§ Data provided
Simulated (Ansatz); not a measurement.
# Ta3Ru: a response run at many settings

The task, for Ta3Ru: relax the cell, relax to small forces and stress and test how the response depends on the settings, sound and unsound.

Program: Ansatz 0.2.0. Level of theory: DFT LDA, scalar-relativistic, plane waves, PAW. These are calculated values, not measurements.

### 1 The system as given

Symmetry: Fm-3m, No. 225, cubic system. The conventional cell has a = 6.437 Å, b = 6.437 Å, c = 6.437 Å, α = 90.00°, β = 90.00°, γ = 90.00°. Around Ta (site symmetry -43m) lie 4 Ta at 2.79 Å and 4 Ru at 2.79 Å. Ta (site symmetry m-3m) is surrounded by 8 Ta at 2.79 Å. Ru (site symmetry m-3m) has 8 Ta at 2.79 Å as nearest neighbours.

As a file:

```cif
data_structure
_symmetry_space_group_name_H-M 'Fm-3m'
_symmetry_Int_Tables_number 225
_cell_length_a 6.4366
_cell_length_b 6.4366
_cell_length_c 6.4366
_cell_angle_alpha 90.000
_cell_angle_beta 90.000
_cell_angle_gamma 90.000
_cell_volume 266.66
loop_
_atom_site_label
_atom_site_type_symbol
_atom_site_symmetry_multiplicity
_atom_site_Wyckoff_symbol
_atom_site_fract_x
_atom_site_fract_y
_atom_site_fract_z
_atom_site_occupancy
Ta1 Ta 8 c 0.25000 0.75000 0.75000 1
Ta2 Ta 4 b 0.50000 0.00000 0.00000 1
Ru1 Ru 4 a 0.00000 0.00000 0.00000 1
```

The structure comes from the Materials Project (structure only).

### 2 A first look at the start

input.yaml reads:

§ Activity
Taking the listing above as the source, transcribe only the lines starting at the line with "The task, for" and going through the line with "### 1 The system as given", unaltered and with both ends included.

§ Response area
The task, for Ta3Ru: relax the cell, relax to small forces and stress and test how the response depends on the settings, sound and unsound.

Program: Ansatz 0.2.0. Level of theory: DFT LDA, scalar-relativistic, plane waves, PAW. These are calculated values, not measurements.

### 1 The system as given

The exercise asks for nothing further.